*Required action*: In the entries that follow, the lines from the one with "Q: Cell and" through the one with "The PBE relaxation" are the ones to write out, exactly and with both ends included. Nothing else should appear.

Content starts

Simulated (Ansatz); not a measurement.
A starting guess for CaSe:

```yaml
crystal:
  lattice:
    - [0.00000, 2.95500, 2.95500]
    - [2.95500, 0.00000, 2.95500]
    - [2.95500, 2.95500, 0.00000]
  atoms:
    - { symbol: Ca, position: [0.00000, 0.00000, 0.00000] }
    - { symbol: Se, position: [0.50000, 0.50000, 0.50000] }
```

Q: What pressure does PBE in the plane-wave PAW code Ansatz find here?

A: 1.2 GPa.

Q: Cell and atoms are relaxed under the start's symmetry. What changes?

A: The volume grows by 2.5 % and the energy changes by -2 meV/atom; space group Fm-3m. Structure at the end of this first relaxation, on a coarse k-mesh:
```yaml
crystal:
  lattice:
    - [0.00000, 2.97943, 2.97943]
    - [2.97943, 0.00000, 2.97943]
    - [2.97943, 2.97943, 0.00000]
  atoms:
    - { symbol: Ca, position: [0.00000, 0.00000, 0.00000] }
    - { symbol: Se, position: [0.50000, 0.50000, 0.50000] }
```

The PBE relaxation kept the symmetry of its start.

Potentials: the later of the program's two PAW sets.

Content ends

*Written solution*:
Q: Cell and atoms are relaxed under the start's symmetry. What changes?

A: The volume grows by 2.5 % and the energy changes by -2 meV/atom; space group Fm-3m. Structure at the end of this first relaxation, on a coarse k-mesh:
```yaml
crystal:
  lattice:
    - [0.00000, 2.97943, 2.97943]
    - [2.97943, 0.00000, 2.97943]
    - [2.97943, 2.97943, 0.00000]
  atoms:
    - { symbol: Ca, position: [0.00000, 0.00000, 0.00000] }
    - { symbol: Se, position: [0.50000, 0.50000, 0.50000] }
```

The PBE relaxation kept the symmetry of its start.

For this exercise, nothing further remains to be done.